> _Record extracts_:
════════════════

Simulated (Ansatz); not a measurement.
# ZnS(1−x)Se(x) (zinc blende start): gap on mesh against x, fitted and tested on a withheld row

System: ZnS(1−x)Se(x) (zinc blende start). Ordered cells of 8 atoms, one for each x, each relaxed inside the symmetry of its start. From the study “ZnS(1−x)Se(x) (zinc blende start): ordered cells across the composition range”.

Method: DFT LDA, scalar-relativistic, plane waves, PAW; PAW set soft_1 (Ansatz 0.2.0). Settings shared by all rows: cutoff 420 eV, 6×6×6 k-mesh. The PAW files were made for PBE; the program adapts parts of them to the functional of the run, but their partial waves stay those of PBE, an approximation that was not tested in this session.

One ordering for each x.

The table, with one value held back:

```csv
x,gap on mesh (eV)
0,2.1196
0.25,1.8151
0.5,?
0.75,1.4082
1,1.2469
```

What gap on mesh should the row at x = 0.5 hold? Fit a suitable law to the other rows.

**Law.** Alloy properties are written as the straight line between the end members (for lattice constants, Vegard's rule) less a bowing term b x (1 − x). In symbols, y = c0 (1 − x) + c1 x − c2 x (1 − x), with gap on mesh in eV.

════════════════

> _Work instruction_:
Return every line of the data unchanged.

> _Worked solution_:
Simulated (Ansatz); not a measurement.
# ZnS(1−x)Se(x) (zinc blende start): gap on mesh against x, fitted and tested on a withheld row

System: ZnS(1−x)Se(x) (zinc blende start). Ordered cells of 8 atoms, one for each x, each relaxed inside the symmetry of its start. From the study “ZnS(1−x)Se(x) (zinc blende start): ordered cells across the composition range”.

Method: DFT LDA, scalar-relativistic, plane waves, PAW; PAW set soft_1 (Ansatz 0.2.0). Settings shared by all rows: cutoff 420 eV, 6×6×6 k-mesh. The PAW files were made for PBE; the program adapts parts of them to the functional of the run, but their partial waves stay those of PBE, an approximation that was not tested in this session.

One ordering for each x.

The table, with one value held back:

```csv
x,gap on mesh (eV)
0,2.1196
0.25,1.8151
0.5,?
0.75,1.4082
1,1.2469
```

What gap on mesh should the row at x = 0.5 hold? Fit a suitable law to the other rows.

**Law.** Alloy properties are written as the straight line between the end members (for lattice constants, Vegard's rule) less a bowing term b x (1 − x). In symbols, y = c0 (1 − x) + c1 x − c2 x (1 − x), with gap on mesh in eV.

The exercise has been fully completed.